> [ASSIGNED TASK] From the listing below, retype exactly the line holding "Potentials or basis: VASP", the line holding "Question: Estimate the band", and the lines between them; skip everything else.

> [PROVIDED RECORDS]
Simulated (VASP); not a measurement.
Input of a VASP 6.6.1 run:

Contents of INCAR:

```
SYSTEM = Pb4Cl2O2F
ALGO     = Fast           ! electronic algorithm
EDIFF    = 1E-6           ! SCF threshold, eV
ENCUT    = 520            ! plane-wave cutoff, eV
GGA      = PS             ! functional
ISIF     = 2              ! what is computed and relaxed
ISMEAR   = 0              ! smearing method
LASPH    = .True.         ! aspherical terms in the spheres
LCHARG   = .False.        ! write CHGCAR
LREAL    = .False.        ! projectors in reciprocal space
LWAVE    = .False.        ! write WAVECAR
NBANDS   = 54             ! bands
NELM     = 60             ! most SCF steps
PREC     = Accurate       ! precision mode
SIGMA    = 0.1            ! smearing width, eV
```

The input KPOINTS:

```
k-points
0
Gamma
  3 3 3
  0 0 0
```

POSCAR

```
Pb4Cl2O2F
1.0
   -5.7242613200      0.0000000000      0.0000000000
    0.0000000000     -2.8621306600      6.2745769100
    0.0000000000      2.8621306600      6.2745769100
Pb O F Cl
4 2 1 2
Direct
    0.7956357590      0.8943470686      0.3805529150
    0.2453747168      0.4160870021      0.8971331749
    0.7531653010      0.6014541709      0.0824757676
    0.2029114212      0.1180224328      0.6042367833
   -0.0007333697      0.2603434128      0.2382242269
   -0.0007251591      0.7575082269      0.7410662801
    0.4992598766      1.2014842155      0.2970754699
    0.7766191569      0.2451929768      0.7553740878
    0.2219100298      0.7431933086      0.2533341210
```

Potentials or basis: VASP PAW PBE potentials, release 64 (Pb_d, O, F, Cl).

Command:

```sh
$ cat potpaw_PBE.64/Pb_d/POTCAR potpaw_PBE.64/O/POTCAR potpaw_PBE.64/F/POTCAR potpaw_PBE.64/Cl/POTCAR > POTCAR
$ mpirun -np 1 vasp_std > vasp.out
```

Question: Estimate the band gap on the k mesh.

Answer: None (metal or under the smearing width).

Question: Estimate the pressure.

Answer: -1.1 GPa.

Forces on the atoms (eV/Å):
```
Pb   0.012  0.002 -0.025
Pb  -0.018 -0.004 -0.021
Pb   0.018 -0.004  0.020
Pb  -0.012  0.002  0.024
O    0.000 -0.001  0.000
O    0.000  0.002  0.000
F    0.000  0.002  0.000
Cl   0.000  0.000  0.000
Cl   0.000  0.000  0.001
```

> [ANSWER SPACE]
Potentials or basis: VASP PAW PBE potentials, release 64 (Pb_d, O, F, Cl).

Command:

```sh
$ cat potpaw_PBE.64/Pb_d/POTCAR potpaw_PBE.64/O/POTCAR potpaw_PBE.64/F/POTCAR potpaw_PBE.64/Cl/POTCAR > POTCAR
$ mpirun -np 1 vasp_std > vasp.out
```

Question: Estimate the band gap on the k mesh.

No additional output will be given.